Work instruction => Repeat the lines of the data that follow, please, starting at the first and stopping after the one with "This one command".

>>

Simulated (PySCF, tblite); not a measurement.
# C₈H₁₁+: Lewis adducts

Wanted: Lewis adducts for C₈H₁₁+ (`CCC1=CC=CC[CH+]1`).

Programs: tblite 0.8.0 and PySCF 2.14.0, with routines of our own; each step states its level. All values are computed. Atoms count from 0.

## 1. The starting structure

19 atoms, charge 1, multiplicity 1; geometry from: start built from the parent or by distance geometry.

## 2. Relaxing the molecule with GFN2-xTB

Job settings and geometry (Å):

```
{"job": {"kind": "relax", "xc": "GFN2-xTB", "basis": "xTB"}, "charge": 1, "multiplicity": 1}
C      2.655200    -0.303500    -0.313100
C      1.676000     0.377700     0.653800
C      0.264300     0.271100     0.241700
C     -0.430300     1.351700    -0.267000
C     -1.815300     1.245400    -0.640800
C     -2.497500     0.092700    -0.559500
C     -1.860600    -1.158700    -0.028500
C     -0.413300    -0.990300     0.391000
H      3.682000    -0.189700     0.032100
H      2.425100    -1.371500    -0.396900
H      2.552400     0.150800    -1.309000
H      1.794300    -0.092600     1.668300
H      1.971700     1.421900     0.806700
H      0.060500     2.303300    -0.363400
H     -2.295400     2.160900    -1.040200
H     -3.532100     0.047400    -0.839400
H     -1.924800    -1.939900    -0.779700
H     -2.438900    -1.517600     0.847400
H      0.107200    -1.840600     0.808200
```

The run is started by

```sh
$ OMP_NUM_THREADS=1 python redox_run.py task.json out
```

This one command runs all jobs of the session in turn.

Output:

<<

Result =>
Simulated (PySCF, tblite); not a measurement.
# C₈H₁₁+: Lewis adducts

Wanted: Lewis adducts for C₈H₁₁+ (`CCC1=CC=CC[CH+]1`).

Programs: tblite 0.8.0 and PySCF 2.14.0, with routines of our own; each step states its level. All values are computed. Atoms count from 0.

## 1. The starting structure

19 atoms, charge 1, multiplicity 1; geometry from: start built from the parent or by distance geometry.

## 2. Relaxing the molecule with GFN2-xTB

Job settings and geometry (Å):

```
{"job": {"kind": "relax", "xc": "GFN2-xTB", "basis": "xTB"}, "charge": 1, "multiplicity": 1}
C      2.655200    -0.303500    -0.313100
C      1.676000     0.377700     0.653800
C      0.264300     0.271100     0.241700
C     -0.430300     1.351700    -0.267000
C     -1.815300     1.245400    -0.640800
C     -2.497500     0.092700    -0.559500
C     -1.860600    -1.158700    -0.028500
C     -0.413300    -0.990300     0.391000
H      3.682000    -0.189700     0.032100
H      2.425100    -1.371500    -0.396900
H      2.552400     0.150800    -1.309000
H      1.794300    -0.092600     1.668300
H      1.971700     1.421900     0.806700
H      0.060500     2.303300    -0.363400
H     -2.295400     2.160900    -1.040200
H     -3.532100     0.047400    -0.839400
H     -1.924800    -1.939900    -0.779700
H     -2.438900    -1.517600     0.847400
H      0.107200    -1.840600     0.808200
```

The run is started by

```sh
$ OMP_NUM_THREADS=1 python redox_run.py task.json out
```

This one command runs all jobs of the session in turn.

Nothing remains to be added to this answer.